▬▬▬
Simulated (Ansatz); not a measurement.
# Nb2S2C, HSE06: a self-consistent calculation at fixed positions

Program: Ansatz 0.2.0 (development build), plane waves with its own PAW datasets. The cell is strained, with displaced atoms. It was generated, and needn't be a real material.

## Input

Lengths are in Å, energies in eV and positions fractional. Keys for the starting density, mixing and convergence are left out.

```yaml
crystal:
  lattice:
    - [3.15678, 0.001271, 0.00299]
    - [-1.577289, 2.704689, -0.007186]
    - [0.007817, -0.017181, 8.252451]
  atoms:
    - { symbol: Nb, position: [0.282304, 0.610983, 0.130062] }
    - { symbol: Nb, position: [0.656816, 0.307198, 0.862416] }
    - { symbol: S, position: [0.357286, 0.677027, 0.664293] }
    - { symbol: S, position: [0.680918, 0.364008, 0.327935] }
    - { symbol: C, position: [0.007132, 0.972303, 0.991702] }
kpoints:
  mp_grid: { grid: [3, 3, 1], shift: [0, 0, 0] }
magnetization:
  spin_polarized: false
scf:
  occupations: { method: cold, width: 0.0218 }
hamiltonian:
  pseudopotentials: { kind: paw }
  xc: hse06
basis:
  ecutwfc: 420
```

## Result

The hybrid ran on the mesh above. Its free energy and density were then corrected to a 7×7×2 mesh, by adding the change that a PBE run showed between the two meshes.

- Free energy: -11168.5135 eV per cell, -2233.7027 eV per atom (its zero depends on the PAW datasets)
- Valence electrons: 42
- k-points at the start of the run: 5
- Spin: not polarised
▬▬▬

Beginning at the top of the records above, transcribe each line exactly up to and including the line that holds "The hybrid ran".

## Written answer
Simulated (Ansatz); not a measurement.
# Nb2S2C, HSE06: a self-consistent calculation at fixed positions

Program: Ansatz 0.2.0 (development build), plane waves with its own PAW datasets. The cell is strained, with displaced atoms. It was generated, and needn't be a real material.

## Input

Lengths are in Å, energies in eV and positions fractional. Keys for the starting density, mixing and convergence are left out.

```yaml
crystal:
  lattice:
    - [3.15678, 0.001271, 0.00299]
    - [-1.577289, 2.704689, -0.007186]
    - [0.007817, -0.017181, 8.252451]
  atoms:
    - { symbol: Nb, position: [0.282304, 0.610983, 0.130062] }
    - { symbol: Nb, position: [0.656816, 0.307198, 0.862416] }
    - { symbol: S, position: [0.357286, 0.677027, 0.664293] }
    - { symbol: S, position: [0.680918, 0.364008, 0.327935] }
    - { symbol: C, position: [0.007132, 0.972303, 0.991702] }
kpoints:
  mp_grid: { grid: [3, 3, 1], shift: [0, 0, 0] }
magnetization:
  spin_polarized: false
scf:
  occupations: { method: cold, width: 0.0218 }
hamiltonian:
  pseudopotentials: { kind: paw }
  xc: hse06
basis:
  ecutwfc: 420
```

## Result

The hybrid ran on the mesh above. Its free energy and density were then corrected to a 7×7×2 mesh, by adding the change that a PBE run showed between the two meshes.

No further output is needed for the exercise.